**Assignment**
Set down the lines of the data exactly, starting at the first and stopping after the line containing "## Step 1: Starting point".

[[ Records supplied open ]]

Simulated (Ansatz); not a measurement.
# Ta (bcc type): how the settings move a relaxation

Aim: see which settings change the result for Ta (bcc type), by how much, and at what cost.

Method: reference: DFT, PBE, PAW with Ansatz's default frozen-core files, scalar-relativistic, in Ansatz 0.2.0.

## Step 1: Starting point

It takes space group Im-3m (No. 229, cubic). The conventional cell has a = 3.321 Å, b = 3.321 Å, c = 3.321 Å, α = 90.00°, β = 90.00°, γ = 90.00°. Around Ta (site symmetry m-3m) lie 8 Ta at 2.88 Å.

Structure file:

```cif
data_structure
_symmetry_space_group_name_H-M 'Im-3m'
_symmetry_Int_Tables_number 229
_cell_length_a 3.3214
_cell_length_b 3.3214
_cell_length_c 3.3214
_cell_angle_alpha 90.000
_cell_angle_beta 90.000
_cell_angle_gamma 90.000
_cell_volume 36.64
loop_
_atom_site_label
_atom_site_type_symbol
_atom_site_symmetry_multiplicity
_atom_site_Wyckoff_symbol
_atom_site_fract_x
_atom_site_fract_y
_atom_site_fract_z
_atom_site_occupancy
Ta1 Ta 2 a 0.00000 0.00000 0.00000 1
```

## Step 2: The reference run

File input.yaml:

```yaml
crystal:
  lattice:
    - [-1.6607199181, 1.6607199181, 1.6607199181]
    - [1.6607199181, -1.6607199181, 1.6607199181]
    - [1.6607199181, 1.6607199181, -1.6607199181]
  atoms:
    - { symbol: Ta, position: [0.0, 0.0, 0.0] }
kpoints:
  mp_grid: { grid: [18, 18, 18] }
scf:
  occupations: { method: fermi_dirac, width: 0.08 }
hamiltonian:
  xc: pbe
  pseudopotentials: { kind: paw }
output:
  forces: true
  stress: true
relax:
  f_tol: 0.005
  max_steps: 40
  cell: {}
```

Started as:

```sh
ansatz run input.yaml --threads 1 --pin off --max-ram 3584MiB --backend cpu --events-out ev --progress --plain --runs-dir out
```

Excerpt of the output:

[[ Records supplied closed ]]

**Task answer**
Simulated (Ansatz); not a measurement.
# Ta (bcc type): how the settings move a relaxation

Aim: see which settings change the result for Ta (bcc type), by how much, and at what cost.

Method: reference: DFT, PBE, PAW with Ansatz's default frozen-core files, scalar-relativistic, in Ansatz 0.2.0.

## Step 1: Starting point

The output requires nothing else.